Retype each entry exactly.

══ Entries provided ══
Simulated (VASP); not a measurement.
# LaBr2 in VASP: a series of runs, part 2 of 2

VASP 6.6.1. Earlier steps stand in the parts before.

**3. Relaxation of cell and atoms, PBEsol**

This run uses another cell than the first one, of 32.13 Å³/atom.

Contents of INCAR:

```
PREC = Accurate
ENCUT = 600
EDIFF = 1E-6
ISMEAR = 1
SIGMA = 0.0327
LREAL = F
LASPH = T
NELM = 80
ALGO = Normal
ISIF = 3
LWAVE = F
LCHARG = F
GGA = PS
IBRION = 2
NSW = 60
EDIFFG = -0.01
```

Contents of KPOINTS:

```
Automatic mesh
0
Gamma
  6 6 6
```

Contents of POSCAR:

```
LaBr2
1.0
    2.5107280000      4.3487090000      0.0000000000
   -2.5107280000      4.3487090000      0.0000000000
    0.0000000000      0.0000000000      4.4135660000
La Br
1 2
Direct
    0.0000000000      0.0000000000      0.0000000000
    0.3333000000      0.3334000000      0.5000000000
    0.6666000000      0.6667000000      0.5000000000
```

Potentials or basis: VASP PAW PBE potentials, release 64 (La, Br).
═══

Response area:
Simulated (VASP); not a measurement.
# LaBr2 in VASP: a series of runs, part 2 of 2

VASP 6.6.1. Earlier steps stand in the parts before.

**3. Relaxation of cell and atoms, PBEsol**

This run uses another cell than the first one, of 32.13 Å³/atom.

Contents of INCAR:

```
PREC = Accurate
ENCUT = 600
EDIFF = 1E-6
ISMEAR = 1
SIGMA = 0.0327
LREAL = F
LASPH = T
NELM = 80
ALGO = Normal
ISIF = 3
LWAVE = F
LCHARG = F
GGA = PS
IBRION = 2
NSW = 60
EDIFFG = -0.01
```

Contents of KPOINTS:

```
Automatic mesh
0
Gamma
  6 6 6
```

Contents of POSCAR:

```
LaBr2
1.0
    2.5107280000      4.3487090000      0.0000000000
   -2.5107280000      4.3487090000      0.0000000000
    0.0000000000      0.0000000000      4.4135660000
La Br
1 2
Direct
    0.0000000000      0.0000000000      0.0000000000
    0.3333000000      0.3334000000      0.5000000000
    0.6666000000      0.6667000000      0.5000000000
```

Potentials or basis: VASP PAW PBE potentials, release 64 (La, Br).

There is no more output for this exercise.